Copy out the entire listing precisely.

*-*-*
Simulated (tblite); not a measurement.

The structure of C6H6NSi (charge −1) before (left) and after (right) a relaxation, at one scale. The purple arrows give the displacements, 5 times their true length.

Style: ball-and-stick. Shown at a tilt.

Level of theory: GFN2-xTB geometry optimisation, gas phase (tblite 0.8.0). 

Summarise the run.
*-*-*

Written solution:
Simulated (tblite); not a measurement.

The structure of C6H6NSi (charge −1) before (left) and after (right) a relaxation, at one scale. The purple arrows give the displacements, 5 times their true length.

Style: ball-and-stick. Shown at a tilt.

Level of theory: GFN2-xTB geometry optimisation, gas phase (tblite 0.8.0). 

Summarise the run.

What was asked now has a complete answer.